**Task item:**
Among the lines below, restate word for word only those from the line with "Lengths are in" through the line with "- Spin: not polarised", with both end lines kept.

● ● ● ● ● ● ●

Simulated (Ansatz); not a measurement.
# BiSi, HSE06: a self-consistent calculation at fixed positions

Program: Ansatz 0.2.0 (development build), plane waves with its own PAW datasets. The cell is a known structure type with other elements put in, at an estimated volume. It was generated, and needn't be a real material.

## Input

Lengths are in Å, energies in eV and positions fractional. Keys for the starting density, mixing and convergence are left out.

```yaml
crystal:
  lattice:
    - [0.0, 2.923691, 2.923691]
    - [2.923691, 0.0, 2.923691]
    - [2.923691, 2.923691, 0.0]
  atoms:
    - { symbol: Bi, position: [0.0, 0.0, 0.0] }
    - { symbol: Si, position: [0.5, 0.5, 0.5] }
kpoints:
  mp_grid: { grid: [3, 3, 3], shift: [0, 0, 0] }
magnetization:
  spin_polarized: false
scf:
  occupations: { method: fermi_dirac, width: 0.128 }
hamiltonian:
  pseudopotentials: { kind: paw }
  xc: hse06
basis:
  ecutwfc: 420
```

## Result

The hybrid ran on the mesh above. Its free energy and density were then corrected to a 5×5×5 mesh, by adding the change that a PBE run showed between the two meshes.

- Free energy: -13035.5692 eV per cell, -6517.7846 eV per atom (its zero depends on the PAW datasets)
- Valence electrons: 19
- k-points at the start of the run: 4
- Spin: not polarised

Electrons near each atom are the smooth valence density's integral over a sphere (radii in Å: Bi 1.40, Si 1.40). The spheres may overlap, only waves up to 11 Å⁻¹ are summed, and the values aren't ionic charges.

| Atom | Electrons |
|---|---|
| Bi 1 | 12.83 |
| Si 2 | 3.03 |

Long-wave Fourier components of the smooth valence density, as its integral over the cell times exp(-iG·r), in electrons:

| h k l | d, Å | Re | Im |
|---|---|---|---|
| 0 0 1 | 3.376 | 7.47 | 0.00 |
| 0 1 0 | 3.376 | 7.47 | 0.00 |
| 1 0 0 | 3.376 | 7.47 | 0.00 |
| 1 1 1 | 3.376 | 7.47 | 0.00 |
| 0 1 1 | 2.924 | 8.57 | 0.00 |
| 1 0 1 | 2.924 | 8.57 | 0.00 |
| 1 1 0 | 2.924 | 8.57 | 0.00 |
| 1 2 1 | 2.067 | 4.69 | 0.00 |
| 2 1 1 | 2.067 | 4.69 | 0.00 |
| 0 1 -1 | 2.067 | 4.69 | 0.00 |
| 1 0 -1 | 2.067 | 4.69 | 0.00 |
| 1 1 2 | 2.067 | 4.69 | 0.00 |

● ● ● ● ● ● ●

**Response box:**
Lengths are in Å, energies in eV and positions fractional. Keys for the starting density, mixing and convergence are left out.

```yaml
crystal:
  lattice:
    - [0.0, 2.923691, 2.923691]
    - [2.923691, 0.0, 2.923691]
    - [2.923691, 2.923691, 0.0]
  atoms:
    - { symbol: Bi, position: [0.0, 0.0, 0.0] }
    - { symbol: Si, position: [0.5, 0.5, 0.5] }
kpoints:
  mp_grid: { grid: [3, 3, 3], shift: [0, 0, 0] }
magnetization:
  spin_polarized: false
scf:
  occupations: { method: fermi_dirac, width: 0.128 }
hamiltonian:
  pseudopotentials: { kind: paw }
  xc: hse06
basis:
  ecutwfc: 420
```

## Result

The hybrid ran on the mesh above. Its free energy and density were then corrected to a 5×5×5 mesh, by adding the change that a PBE run showed between the two meshes.

- Free energy: -13035.5692 eV per cell, -6517.7846 eV per atom (its zero depends on the PAW datasets)
- Valence electrons: 19
- k-points at the start of the run: 4
- Spin: not polarised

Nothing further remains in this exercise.